> [Extracted material]:
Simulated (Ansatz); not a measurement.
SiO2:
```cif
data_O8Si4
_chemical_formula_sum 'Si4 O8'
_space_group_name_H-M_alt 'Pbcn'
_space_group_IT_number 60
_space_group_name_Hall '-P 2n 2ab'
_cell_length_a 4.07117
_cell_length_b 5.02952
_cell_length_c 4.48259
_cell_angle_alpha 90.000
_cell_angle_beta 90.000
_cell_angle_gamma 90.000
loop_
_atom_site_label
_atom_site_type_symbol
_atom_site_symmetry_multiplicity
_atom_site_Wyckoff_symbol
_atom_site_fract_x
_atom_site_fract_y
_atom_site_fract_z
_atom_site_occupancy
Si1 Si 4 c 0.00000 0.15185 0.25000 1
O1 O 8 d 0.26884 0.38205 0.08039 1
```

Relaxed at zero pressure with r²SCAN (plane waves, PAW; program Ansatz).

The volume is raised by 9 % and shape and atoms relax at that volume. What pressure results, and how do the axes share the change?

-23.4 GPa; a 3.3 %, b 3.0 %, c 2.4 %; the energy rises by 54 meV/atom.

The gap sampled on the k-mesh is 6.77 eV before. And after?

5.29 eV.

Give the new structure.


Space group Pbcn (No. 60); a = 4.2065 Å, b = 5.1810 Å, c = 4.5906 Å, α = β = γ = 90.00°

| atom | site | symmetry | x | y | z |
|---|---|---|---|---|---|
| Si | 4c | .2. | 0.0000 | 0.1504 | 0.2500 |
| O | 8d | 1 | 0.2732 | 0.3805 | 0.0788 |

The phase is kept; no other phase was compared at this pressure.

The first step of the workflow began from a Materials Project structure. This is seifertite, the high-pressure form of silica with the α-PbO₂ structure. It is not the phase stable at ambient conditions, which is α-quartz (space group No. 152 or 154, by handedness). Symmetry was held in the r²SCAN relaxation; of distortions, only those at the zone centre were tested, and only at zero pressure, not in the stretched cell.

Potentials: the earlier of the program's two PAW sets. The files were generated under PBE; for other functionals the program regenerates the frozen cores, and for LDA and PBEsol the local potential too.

> [Action item]: What are the lines, exactly as written above, from the line with "Relaxed at zero" to the line with "The phase is", both included? Output only those.

> [Exercise output]:
Relaxed at zero pressure with r²SCAN (plane waves, PAW; program Ansatz).

The volume is raised by 9 % and shape and atoms relax at that volume. What pressure results, and how do the axes share the change?

-23.4 GPa; a 3.3 %, b 3.0 %, c 2.4 %; the energy rises by 54 meV/atom.

The gap sampled on the k-mesh is 6.77 eV before. And after?

5.29 eV.

Give the new structure.


Space group Pbcn (No. 60); a = 4.2065 Å, b = 5.1810 Å, c = 4.5906 Å, α = β = γ = 90.00°

| atom | site | symmetry | x | y | z |
|---|---|---|---|---|---|
| Si | 4c | .2. | 0.0000 | 0.1504 | 0.2500 |
| O | 8d | 1 | 0.2732 | 0.3805 | 0.0788 |

The phase is kept; no other phase was compared at this pressure.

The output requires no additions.